Exercise: Beginning with the first entry, print all the records exactly.

Given entries:
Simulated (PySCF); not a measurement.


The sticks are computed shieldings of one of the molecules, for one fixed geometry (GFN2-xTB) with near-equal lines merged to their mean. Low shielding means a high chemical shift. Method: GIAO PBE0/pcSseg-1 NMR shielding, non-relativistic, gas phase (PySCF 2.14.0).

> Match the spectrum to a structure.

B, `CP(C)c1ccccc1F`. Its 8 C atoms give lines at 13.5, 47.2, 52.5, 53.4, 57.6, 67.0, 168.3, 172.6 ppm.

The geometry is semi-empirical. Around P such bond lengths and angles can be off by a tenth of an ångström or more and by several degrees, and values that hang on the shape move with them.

Answer section:
Simulated (PySCF); not a measurement.


The sticks are computed shieldings of one of the molecules, for one fixed geometry (GFN2-xTB) with near-equal lines merged to their mean. Low shielding means a high chemical shift. Method: GIAO PBE0/pcSseg-1 NMR shielding, non-relativistic, gas phase (PySCF 2.14.0).

> Match the spectrum to a structure.

B, `CP(C)c1ccccc1F`. Its 8 C atoms give lines at 13.5, 47.2, 52.5, 53.4, 57.6, 67.0, 168.3, 172.6 ppm.

The geometry is semi-empirical. Around P such bond lengths and angles can be off by a tenth of an ångström or more and by several degrees, and values that hang on the shape move with them.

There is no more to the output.